▶ REQUIREMENT
Could you return all of the listing below exactly, please?

▶ EXTRACTED RECORDS
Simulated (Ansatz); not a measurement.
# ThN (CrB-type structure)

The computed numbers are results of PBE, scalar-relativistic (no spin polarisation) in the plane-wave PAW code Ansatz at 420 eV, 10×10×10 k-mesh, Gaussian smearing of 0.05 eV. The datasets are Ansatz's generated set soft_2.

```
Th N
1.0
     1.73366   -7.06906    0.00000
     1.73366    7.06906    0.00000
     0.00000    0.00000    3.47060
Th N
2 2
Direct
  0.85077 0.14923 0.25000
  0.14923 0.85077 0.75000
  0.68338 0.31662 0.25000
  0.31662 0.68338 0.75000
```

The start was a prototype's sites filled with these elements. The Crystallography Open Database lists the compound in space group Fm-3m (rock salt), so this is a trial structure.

▶ TASK RESULT
Simulated (Ansatz); not a measurement.
# ThN (CrB-type structure)

The computed numbers are results of PBE, scalar-relativistic (no spin polarisation) in the plane-wave PAW code Ansatz at 420 eV, 10×10×10 k-mesh, Gaussian smearing of 0.05 eV. The datasets are Ansatz's generated set soft_2.

```
Th N
1.0
     1.73366   -7.06906    0.00000
     1.73366    7.06906    0.00000
     0.00000    0.00000    3.47060
Th N
2 2
Direct
  0.85077 0.14923 0.25000
  0.14923 0.85077 0.75000
  0.68338 0.31662 0.25000
  0.31662 0.68338 0.75000
```

The start was a prototype's sites filled with these elements. The Crystallography Open Database lists the compound in space group Fm-3m (rock salt), so this is a trial structure.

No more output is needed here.